═══ Dataset content ═══
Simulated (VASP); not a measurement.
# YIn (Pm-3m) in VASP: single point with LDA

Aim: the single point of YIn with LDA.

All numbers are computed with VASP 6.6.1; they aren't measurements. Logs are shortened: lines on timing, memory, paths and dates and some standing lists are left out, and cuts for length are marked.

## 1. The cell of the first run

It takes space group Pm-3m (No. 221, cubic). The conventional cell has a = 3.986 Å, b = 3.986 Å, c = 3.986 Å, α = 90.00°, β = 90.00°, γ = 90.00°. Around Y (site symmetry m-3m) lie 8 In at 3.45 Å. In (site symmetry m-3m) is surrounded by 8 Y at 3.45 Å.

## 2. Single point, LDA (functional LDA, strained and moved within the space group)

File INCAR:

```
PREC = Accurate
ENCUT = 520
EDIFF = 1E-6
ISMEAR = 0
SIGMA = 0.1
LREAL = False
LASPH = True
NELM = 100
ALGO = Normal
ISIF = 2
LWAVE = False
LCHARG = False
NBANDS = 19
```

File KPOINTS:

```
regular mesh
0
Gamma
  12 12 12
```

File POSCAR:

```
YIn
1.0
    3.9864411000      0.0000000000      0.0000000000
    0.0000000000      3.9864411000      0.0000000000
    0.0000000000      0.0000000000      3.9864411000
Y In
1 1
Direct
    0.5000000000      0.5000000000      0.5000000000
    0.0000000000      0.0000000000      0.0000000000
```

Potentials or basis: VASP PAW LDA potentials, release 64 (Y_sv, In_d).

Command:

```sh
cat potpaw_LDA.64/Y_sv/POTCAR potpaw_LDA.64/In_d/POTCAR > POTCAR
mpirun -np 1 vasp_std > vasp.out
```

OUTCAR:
═══

Exercise ->
Print only the lines that run from the start of the listing to the line bearing "Aim: the single point of YIn with LDA."; please keep the first line and that last one, exactly as they appear.

Reply ->
Simulated (VASP); not a measurement.
# YIn (Pm-3m) in VASP: single point with LDA

Aim: the single point of YIn with LDA.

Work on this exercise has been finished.